=-=-=-=-=

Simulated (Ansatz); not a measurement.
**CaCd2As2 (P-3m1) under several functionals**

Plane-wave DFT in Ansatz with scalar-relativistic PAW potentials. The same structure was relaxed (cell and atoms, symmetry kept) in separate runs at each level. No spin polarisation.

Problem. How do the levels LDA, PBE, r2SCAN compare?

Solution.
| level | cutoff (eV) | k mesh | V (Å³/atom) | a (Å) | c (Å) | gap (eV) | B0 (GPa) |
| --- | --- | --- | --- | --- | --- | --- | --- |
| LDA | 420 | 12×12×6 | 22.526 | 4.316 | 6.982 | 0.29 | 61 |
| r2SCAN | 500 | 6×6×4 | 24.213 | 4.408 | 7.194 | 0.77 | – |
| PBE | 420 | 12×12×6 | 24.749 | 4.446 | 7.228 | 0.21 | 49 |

=-=-=-=-=

Required action: Transcribe every entry, keeping each line exactly as it reads.

Exercise solution:
Simulated (Ansatz); not a measurement.
**CaCd2As2 (P-3m1) under several functionals**

Plane-wave DFT in Ansatz with scalar-relativistic PAW potentials. The same structure was relaxed (cell and atoms, symmetry kept) in separate runs at each level. No spin polarisation.

Problem. How do the levels LDA, PBE, r2SCAN compare?

Solution.
| level | cutoff (eV) | k mesh | V (Å³/atom) | a (Å) | c (Å) | gap (eV) | B0 (GPa) |
| --- | --- | --- | --- | --- | --- | --- | --- |
| LDA | 420 | 12×12×6 | 22.526 | 4.316 | 6.982 | 0.29 | 61 |
| r2SCAN | 500 | 6×6×4 | 24.213 | 4.408 | 7.194 | 0.77 | – |
| PBE | 420 | 12×12×6 | 24.749 | 4.446 | 7.228 | 0.21 | 49 |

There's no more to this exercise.